___ Data under study
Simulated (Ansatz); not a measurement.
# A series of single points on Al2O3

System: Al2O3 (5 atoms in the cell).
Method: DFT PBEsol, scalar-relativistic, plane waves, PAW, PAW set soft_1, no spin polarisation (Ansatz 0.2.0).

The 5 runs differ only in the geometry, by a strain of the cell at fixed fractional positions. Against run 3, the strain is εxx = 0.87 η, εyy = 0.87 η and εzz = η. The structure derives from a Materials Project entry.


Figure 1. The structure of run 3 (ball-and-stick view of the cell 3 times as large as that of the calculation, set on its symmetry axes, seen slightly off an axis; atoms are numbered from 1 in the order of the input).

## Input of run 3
______

▶ [Exercise]
Would you copy out all the entries above without changing a single character?

▶ [Expected answer]
Simulated (Ansatz); not a measurement.
# A series of single points on Al2O3

System: Al2O3 (5 atoms in the cell).
Method: DFT PBEsol, scalar-relativistic, plane waves, PAW, PAW set soft_1, no spin polarisation (Ansatz 0.2.0).

The 5 runs differ only in the geometry, by a strain of the cell at fixed fractional positions. Against run 3, the strain is εxx = 0.87 η, εyy = 0.87 η and εzz = η. The structure derives from a Materials Project entry.


Figure 1. The structure of run 3 (ball-and-stick view of the cell 3 times as large as that of the calculation, set on its symmetry axes, seen slightly off an axis; atoms are numbered from 1 in the order of the input).

## Input of run 3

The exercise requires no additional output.